▸ **Requirement**: Using the records below, give again exactly the lines from the line that contains "(part 1 of 2)**" through the line that contains "The structure (ball-and-stick", both ends included, and only those.

▸ **Material supplied**:
☆ ☆ ☆

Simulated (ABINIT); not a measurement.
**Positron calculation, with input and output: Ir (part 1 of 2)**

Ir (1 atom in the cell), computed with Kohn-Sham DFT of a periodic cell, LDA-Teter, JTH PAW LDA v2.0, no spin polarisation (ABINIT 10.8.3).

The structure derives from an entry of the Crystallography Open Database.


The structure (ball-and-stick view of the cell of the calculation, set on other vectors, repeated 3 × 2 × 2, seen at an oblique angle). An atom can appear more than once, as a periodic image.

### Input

☆ ☆ ☆

▸ **Answer section**:
**Positron calculation, with input and output: Ir (part 1 of 2)**

Ir (1 atom in the cell), computed with Kohn-Sham DFT of a periodic cell, LDA-Teter, JTH PAW LDA v2.0, no spin polarisation (ABINIT 10.8.3).

The structure derives from an entry of the Crystallography Open Database.


The structure (ball-and-stick view of the cell of the calculation, set on other vectors, repeated 3 × 2 × 2, seen at an oblique angle). An atom can appear more than once, as a periodic image.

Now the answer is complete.